* **Information given**
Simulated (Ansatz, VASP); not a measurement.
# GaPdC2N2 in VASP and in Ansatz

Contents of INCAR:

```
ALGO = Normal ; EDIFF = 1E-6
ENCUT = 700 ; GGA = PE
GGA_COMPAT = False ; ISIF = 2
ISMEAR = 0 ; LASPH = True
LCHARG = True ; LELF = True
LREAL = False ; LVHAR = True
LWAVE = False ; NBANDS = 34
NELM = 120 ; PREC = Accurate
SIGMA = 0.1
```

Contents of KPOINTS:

* **Task item**
The response has to match the records above word for word.

* **Written reply**
Simulated (Ansatz, VASP); not a measurement.
# GaPdC2N2 in VASP and in Ansatz

Contents of INCAR:

```
ALGO = Normal ; EDIFF = 1E-6
ENCUT = 700 ; GGA = PE
GGA_COMPAT = False ; ISIF = 2
ISMEAR = 0 ; LASPH = True
LCHARG = True ; LELF = True
LREAL = False ; LVHAR = True
LWAVE = False ; NBANDS = 34
NELM = 120 ; PREC = Accurate
SIGMA = 0.1
```

Contents of KPOINTS:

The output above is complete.